Copy the lines exactly. Begin at the first line of the data and stop after the line with "Question: Estimate the wall time of this run.".

##############################
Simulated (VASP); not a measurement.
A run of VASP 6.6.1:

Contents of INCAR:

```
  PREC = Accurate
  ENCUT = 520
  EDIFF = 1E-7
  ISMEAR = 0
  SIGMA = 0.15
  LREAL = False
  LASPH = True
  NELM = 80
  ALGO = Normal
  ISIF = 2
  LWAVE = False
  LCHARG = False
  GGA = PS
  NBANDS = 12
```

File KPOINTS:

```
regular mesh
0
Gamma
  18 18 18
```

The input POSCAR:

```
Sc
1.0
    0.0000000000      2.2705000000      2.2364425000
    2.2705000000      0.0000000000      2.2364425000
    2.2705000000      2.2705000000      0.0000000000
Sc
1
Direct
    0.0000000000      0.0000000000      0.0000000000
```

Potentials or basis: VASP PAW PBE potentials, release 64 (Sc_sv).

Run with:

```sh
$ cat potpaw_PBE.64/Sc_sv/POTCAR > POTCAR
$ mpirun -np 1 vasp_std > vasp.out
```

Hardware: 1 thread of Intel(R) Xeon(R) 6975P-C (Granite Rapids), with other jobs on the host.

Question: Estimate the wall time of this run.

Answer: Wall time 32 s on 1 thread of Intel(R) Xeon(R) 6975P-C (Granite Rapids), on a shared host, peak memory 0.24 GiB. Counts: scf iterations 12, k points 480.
##############################

__Written solution__.
Simulated (VASP); not a measurement.
A run of VASP 6.6.1:

Contents of INCAR:

```
  PREC = Accurate
  ENCUT = 520
  EDIFF = 1E-7
  ISMEAR = 0
  SIGMA = 0.15
  LREAL = False
  LASPH = True
  NELM = 80
  ALGO = Normal
  ISIF = 2
  LWAVE = False
  LCHARG = False
  GGA = PS
  NBANDS = 12
```

File KPOINTS:

```
regular mesh
0
Gamma
  18 18 18
```

The input POSCAR:

```
Sc
1.0
    0.0000000000      2.2705000000      2.2364425000
    2.2705000000      0.0000000000      2.2364425000
    2.2705000000      2.2705000000      0.0000000000
Sc
1
Direct
    0.0000000000      0.0000000000      0.0000000000
```

Potentials or basis: VASP PAW PBE potentials, release 64 (Sc_sv).

Run with:

```sh
$ cat potpaw_PBE.64/Sc_sv/POTCAR > POTCAR
$ mpirun -np 1 vasp_std > vasp.out
```

Hardware: 1 thread of Intel(R) Xeon(R) 6975P-C (Granite Rapids), with other jobs on the host.

Question: Estimate the wall time of this run.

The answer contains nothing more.